■ Assigned task
Below are entries to return in full. Keep each one exact.

■ Material shown
=== Section Start ===
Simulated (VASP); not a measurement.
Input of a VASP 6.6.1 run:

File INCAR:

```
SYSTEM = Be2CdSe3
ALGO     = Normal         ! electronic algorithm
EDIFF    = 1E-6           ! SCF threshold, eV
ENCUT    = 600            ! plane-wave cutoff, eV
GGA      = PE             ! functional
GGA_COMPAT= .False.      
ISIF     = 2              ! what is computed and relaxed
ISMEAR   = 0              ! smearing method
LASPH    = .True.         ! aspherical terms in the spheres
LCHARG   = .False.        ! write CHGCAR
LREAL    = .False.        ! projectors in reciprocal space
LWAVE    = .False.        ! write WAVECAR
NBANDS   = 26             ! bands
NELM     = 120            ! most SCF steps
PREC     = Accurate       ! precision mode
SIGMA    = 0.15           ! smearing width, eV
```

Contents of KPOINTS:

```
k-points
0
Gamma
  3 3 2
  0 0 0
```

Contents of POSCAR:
=== Section End ===

■ Response box
Simulated (VASP); not a measurement.
Input of a VASP 6.6.1 run:

File INCAR:

```
SYSTEM = Be2CdSe3
ALGO     = Normal         ! electronic algorithm
EDIFF    = 1E-6           ! SCF threshold, eV
ENCUT    = 600            ! plane-wave cutoff, eV
GGA      = PE             ! functional
GGA_COMPAT= .False.      
ISIF     = 2              ! what is computed and relaxed
ISMEAR   = 0              ! smearing method
LASPH    = .True.         ! aspherical terms in the spheres
LCHARG   = .False.        ! write CHGCAR
LREAL    = .False.        ! projectors in reciprocal space
LWAVE    = .False.        ! write WAVECAR
NBANDS   = 26             ! bands
NELM     = 120            ! most SCF steps
PREC     = Accurate       ! precision mode
SIGMA    = 0.15           ! smearing width, eV
```

Contents of KPOINTS:

```
k-points
0
Gamma
  3 3 2
  0 0 0
```

Contents of POSCAR:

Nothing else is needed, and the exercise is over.